§ **Work request**
Include in the output exactly the lines from the opening of the data through the line containing "Computed with Ansatz, DFT", and nothing more.

═══ Exercise data

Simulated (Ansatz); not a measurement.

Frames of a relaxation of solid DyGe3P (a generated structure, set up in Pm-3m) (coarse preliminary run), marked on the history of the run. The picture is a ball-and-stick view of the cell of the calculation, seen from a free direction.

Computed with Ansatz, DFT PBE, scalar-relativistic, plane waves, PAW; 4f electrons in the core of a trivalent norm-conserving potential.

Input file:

══════

§ **Worked solution**
Simulated (Ansatz); not a measurement.

Frames of a relaxation of solid DyGe3P (a generated structure, set up in Pm-3m) (coarse preliminary run), marked on the history of the run. The picture is a ball-and-stick view of the cell of the calculation, seen from a free direction.

Computed with Ansatz, DFT PBE, scalar-relativistic, plane waves, PAW; 4f electrons in the core of a trivalent norm-conserving potential.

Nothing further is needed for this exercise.